Could you copy out all of the entries exactly?

[[ SUPPLIED DATA open ]]

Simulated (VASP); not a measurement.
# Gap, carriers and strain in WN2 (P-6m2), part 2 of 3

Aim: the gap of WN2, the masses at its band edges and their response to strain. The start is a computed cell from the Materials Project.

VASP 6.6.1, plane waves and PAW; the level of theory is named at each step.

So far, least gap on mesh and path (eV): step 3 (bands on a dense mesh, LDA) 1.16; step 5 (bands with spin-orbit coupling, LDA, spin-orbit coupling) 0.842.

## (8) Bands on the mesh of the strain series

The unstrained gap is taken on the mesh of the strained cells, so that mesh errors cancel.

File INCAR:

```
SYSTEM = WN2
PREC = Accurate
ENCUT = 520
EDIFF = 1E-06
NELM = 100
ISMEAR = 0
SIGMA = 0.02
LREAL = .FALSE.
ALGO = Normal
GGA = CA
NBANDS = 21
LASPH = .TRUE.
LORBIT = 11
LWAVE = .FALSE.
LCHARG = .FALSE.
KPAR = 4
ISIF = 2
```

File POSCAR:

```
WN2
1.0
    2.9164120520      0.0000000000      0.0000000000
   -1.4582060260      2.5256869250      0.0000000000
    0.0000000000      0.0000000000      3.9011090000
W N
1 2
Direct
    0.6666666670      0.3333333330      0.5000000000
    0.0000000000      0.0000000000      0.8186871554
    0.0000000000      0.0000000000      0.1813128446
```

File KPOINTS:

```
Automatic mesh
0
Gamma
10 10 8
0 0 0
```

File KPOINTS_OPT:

[[ SUPPLIED DATA closed ]]

▶ [ANSWER SPACE]
Simulated (VASP); not a measurement.
# Gap, carriers and strain in WN2 (P-6m2), part 2 of 3

Aim: the gap of WN2, the masses at its band edges and their response to strain. The start is a computed cell from the Materials Project.

VASP 6.6.1, plane waves and PAW; the level of theory is named at each step.

So far, least gap on mesh and path (eV): step 3 (bands on a dense mesh, LDA) 1.16; step 5 (bands with spin-orbit coupling, LDA, spin-orbit coupling) 0.842.

## (8) Bands on the mesh of the strain series

The unstrained gap is taken on the mesh of the strained cells, so that mesh errors cancel.

File INCAR:

```
SYSTEM = WN2
PREC = Accurate
ENCUT = 520
EDIFF = 1E-06
NELM = 100
ISMEAR = 0
SIGMA = 0.02
LREAL = .FALSE.
ALGO = Normal
GGA = CA
NBANDS = 21
LASPH = .TRUE.
LORBIT = 11
LWAVE = .FALSE.
LCHARG = .FALSE.
KPAR = 4
ISIF = 2
```

File POSCAR:

```
WN2
1.0
    2.9164120520      0.0000000000      0.0000000000
   -1.4582060260      2.5256869250      0.0000000000
    0.0000000000      0.0000000000      3.9011090000
W N
1 2
Direct
    0.6666666670      0.3333333330      0.5000000000
    0.0000000000      0.0000000000      0.8186871554
    0.0000000000      0.0000000000      0.1813128446
```

File KPOINTS:

```
Automatic mesh
0
Gamma
10 10 8
0 0 0
```

File KPOINTS_OPT:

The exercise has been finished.